* **WORK ORDER**:
Copy the full listing exactly, word for word.

* **SUPPLIED INFORMATION**:
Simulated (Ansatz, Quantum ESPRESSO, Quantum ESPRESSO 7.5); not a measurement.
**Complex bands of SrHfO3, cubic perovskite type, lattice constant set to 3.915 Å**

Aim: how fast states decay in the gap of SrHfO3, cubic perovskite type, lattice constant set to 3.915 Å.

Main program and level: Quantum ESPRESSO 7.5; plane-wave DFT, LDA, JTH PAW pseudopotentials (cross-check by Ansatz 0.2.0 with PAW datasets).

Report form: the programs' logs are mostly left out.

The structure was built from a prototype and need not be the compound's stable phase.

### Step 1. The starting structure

* **RESPONSE BOX**:
Simulated (Ansatz, Quantum ESPRESSO, Quantum ESPRESSO 7.5); not a measurement.
**Complex bands of SrHfO3, cubic perovskite type, lattice constant set to 3.915 Å**

Aim: how fast states decay in the gap of SrHfO3, cubic perovskite type, lattice constant set to 3.915 Å.

Main program and level: Quantum ESPRESSO 7.5; plane-wave DFT, LDA, JTH PAW pseudopotentials (cross-check by Ansatz 0.2.0 with PAW datasets).

Report form: the programs' logs are mostly left out.

The structure was built from a prototype and need not be the compound's stable phase.

### Step 1. The starting structure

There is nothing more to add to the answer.